Requirement. From the first line of the records below through the line containing "Defect: a Cd", copy everything exactly and nothing more.

Information shown.
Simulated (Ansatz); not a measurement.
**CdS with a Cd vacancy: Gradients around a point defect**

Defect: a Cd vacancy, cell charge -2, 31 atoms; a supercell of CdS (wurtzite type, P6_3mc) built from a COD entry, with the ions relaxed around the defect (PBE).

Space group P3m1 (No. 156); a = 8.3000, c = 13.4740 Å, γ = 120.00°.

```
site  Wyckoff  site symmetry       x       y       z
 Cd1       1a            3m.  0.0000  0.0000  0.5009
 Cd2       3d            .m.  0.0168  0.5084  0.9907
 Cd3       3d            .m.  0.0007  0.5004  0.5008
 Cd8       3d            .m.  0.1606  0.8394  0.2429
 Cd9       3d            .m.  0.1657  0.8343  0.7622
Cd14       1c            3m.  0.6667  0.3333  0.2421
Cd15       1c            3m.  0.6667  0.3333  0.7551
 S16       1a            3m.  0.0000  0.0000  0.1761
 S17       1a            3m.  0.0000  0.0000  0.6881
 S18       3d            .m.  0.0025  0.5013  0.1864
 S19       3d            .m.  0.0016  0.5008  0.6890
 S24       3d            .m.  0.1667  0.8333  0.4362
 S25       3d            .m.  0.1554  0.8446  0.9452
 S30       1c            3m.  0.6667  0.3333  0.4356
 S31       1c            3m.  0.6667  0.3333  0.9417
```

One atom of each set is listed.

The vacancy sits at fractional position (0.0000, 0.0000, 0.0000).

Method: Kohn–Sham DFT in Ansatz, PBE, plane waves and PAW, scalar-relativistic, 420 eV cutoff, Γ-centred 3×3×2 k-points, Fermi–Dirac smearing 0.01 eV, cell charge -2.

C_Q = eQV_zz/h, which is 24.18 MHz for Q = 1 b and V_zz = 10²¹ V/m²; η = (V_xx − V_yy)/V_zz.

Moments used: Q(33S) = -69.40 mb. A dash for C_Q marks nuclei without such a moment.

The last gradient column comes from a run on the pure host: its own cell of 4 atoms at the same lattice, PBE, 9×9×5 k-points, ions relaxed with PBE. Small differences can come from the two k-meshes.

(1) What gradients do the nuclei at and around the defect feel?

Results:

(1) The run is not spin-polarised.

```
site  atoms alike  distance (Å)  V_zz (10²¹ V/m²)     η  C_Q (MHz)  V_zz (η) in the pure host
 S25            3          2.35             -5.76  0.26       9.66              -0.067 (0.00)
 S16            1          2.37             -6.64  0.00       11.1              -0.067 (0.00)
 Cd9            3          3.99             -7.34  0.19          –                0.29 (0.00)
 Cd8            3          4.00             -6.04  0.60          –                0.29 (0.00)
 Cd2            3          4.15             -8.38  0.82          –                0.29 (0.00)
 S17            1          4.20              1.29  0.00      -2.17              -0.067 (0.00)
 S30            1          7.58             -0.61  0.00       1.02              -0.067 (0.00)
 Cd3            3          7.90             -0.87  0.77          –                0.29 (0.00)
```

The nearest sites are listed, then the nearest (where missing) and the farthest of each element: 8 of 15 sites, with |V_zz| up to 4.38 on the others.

Answer area.
Simulated (Ansatz); not a measurement.
**CdS with a Cd vacancy: Gradients around a point defect**

Defect: a Cd vacancy, cell charge -2, 31 atoms; a supercell of CdS (wurtzite type, P6_3mc) built from a COD entry, with the ions relaxed around the defect (PBE).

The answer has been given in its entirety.